═════ Entries shown ═════

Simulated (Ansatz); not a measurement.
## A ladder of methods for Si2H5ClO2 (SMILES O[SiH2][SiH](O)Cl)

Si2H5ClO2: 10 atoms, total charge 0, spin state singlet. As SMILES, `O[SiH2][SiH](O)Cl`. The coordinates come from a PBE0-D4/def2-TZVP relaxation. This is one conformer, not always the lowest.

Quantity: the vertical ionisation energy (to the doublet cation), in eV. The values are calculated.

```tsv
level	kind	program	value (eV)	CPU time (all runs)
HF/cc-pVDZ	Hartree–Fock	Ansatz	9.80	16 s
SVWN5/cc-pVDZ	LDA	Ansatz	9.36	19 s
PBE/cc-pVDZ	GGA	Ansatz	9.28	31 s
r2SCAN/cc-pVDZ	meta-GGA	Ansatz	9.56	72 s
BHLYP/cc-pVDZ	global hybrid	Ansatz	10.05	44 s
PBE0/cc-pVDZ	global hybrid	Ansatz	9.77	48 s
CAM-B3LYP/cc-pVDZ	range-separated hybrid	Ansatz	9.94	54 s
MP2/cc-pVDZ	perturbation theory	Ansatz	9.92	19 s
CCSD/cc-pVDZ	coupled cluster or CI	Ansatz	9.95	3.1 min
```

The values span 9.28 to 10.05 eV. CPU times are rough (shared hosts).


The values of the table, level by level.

═════

(Assigned task): Reproduce each of the entries exactly, omitting none.

(Your solution):
Simulated (Ansatz); not a measurement.
## A ladder of methods for Si2H5ClO2 (SMILES O[SiH2][SiH](O)Cl)

Si2H5ClO2: 10 atoms, total charge 0, spin state singlet. As SMILES, `O[SiH2][SiH](O)Cl`. The coordinates come from a PBE0-D4/def2-TZVP relaxation. This is one conformer, not always the lowest.

Quantity: the vertical ionisation energy (to the doublet cation), in eV. The values are calculated.

```tsv
level	kind	program	value (eV)	CPU time (all runs)
HF/cc-pVDZ	Hartree–Fock	Ansatz	9.80	16 s
SVWN5/cc-pVDZ	LDA	Ansatz	9.36	19 s
PBE/cc-pVDZ	GGA	Ansatz	9.28	31 s
r2SCAN/cc-pVDZ	meta-GGA	Ansatz	9.56	72 s
BHLYP/cc-pVDZ	global hybrid	Ansatz	10.05	44 s
PBE0/cc-pVDZ	global hybrid	Ansatz	9.77	48 s
CAM-B3LYP/cc-pVDZ	range-separated hybrid	Ansatz	9.94	54 s
MP2/cc-pVDZ	perturbation theory	Ansatz	9.92	19 s
CCSD/cc-pVDZ	coupled cluster or CI	Ansatz	9.95	3.1 min
```

The values span 9.28 to 10.05 eV. CPU times are rough (shared hosts).


The values of the table, level by level.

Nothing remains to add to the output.